» **Material supplied**:
BEGIN
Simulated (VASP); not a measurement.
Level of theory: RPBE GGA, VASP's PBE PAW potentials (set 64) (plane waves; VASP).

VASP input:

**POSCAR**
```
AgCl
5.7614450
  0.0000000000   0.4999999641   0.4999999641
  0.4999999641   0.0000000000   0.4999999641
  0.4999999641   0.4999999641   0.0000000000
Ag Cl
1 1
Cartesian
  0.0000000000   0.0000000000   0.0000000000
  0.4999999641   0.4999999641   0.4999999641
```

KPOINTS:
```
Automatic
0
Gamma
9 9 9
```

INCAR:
END

» **Work item**: Nothing in the entries above should differ when you return them in full.

» **Answer space**:
Simulated (VASP); not a measurement.
Level of theory: RPBE GGA, VASP's PBE PAW potentials (set 64) (plane waves; VASP).

VASP input:

**POSCAR**
```
AgCl
5.7614450
  0.0000000000   0.4999999641   0.4999999641
  0.4999999641   0.0000000000   0.4999999641
  0.4999999641   0.4999999641   0.0000000000
Ag Cl
1 1
Cartesian
  0.0000000000   0.0000000000   0.0000000000
  0.4999999641   0.4999999641   0.4999999641
```

KPOINTS:
```
Automatic
0
Gamma
9 9 9
```

INCAR:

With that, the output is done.